Work item ->
Everything from the top of the data below through the line with "## Step 2: Script" should be duplicated exactly, and nothing past it.

Data provided ->
....
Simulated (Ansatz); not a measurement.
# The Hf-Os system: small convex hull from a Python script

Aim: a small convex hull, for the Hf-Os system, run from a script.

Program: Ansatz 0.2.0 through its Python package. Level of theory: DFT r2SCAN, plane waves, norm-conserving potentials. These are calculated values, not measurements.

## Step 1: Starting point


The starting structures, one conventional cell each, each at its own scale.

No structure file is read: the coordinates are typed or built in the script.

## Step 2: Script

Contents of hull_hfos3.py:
....

Expected answer ->
Simulated (Ansatz); not a measurement.
# The Hf-Os system: small convex hull from a Python script

Aim: a small convex hull, for the Hf-Os system, run from a script.

Program: Ansatz 0.2.0 through its Python package. Level of theory: DFT r2SCAN, plane waves, norm-conserving potentials. These are calculated values, not measurements.

## Step 1: Starting point


The starting structures, one conventional cell each, each at its own scale.

No structure file is read: the coordinates are typed or built in the script.

## Step 2: Script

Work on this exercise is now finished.